WORK ITEM:
Each line starting at the one that contains "# Telling isomers of C₃H₄N₂O apart by NMR" and ending at the one that contains "Method: J: B3LYP/pcJ-1" must be returned exactly, and the rest of the listing is left out.

▼

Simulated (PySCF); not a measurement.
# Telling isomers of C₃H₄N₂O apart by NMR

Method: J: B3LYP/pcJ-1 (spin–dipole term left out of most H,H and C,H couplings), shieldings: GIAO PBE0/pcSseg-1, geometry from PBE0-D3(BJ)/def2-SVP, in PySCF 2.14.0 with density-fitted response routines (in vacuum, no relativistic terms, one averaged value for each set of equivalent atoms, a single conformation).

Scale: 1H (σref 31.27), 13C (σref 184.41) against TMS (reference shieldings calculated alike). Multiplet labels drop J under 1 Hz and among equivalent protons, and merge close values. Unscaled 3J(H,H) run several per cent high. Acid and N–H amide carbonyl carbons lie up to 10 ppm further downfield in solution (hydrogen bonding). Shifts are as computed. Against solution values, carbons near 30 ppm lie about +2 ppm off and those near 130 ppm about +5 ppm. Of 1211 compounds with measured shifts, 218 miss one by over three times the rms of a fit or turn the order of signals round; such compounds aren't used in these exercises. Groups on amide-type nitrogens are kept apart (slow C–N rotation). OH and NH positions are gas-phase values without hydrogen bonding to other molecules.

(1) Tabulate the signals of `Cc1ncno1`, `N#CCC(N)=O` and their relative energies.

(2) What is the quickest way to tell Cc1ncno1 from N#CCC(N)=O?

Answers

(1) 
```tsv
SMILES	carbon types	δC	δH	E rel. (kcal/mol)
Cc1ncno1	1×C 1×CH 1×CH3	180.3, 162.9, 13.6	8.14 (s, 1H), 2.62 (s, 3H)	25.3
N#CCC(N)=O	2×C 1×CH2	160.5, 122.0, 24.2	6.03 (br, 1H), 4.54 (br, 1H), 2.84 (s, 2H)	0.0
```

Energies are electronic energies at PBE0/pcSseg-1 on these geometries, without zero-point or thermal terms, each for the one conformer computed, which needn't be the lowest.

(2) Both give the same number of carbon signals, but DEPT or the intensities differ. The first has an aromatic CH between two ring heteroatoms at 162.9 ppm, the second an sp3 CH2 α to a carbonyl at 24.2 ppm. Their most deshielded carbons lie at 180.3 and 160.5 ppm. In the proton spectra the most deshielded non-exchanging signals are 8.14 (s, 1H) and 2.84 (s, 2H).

▲

WRITTEN RESPONSE:
# Telling isomers of C₃H₄N₂O apart by NMR

Method: J: B3LYP/pcJ-1 (spin–dipole term left out of most H,H and C,H couplings), shieldings: GIAO PBE0/pcSseg-1, geometry from PBE0-D3(BJ)/def2-SVP, in PySCF 2.14.0 with density-fitted response routines (in vacuum, no relativistic terms, one averaged value for each set of equivalent atoms, a single conformation).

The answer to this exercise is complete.